Copy all of the records word for word.

*****

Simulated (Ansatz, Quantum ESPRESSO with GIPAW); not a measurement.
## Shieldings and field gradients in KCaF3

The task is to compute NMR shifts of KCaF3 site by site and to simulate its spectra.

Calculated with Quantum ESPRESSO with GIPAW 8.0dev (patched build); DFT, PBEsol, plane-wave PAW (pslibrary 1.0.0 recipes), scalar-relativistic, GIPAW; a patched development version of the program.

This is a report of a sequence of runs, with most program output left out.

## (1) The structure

*****

■ **Exercise response**
Simulated (Ansatz, Quantum ESPRESSO with GIPAW); not a measurement.
## Shieldings and field gradients in KCaF3

The task is to compute NMR shifts of KCaF3 site by site and to simulate its spectra.

Calculated with Quantum ESPRESSO with GIPAW 8.0dev (patched build); DFT, PBEsol, plane-wave PAW (pslibrary 1.0.0 recipes), scalar-relativistic, GIPAW; a patched development version of the program.

This is a report of a sequence of runs, with most program output left out.

## (1) The structure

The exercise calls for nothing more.